*-*-*

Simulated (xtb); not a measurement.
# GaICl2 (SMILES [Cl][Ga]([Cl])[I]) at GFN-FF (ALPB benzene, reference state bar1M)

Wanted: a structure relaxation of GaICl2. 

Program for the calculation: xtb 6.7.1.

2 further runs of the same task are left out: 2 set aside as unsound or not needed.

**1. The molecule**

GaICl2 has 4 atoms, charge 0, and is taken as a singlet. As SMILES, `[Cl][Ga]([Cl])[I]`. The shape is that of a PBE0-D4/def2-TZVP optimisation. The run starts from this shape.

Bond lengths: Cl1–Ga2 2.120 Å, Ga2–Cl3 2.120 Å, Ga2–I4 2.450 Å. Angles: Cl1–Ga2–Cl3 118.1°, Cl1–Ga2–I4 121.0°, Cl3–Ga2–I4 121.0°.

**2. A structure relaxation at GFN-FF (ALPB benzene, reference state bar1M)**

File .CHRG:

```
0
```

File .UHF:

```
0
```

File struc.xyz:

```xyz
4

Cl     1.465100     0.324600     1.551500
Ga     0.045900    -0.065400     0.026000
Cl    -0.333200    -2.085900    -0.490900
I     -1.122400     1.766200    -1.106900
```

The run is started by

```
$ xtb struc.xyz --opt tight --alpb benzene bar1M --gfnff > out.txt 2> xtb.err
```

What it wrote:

*-*-*

§ Work task: Nothing beyond the line containing "reference state bar1M)**" is to be output; the lines above, from the first one onward to that line, are to be transcribed exactly.

§ Reply:
Simulated (xtb); not a measurement.
# GaICl2 (SMILES [Cl][Ga]([Cl])[I]) at GFN-FF (ALPB benzene, reference state bar1M)

Wanted: a structure relaxation of GaICl2. 

Program for the calculation: xtb 6.7.1.

2 further runs of the same task are left out: 2 set aside as unsound or not needed.

**1. The molecule**

GaICl2 has 4 atoms, charge 0, and is taken as a singlet. As SMILES, `[Cl][Ga]([Cl])[I]`. The shape is that of a PBE0-D4/def2-TZVP optimisation. The run starts from this shape.

Bond lengths: Cl1–Ga2 2.120 Å, Ga2–Cl3 2.120 Å, Ga2–I4 2.450 Å. Angles: Cl1–Ga2–Cl3 118.1°, Cl1–Ga2–I4 121.0°, Cl3–Ga2–I4 121.0°.

**2. A structure relaxation at GFN-FF (ALPB benzene, reference state bar1M)**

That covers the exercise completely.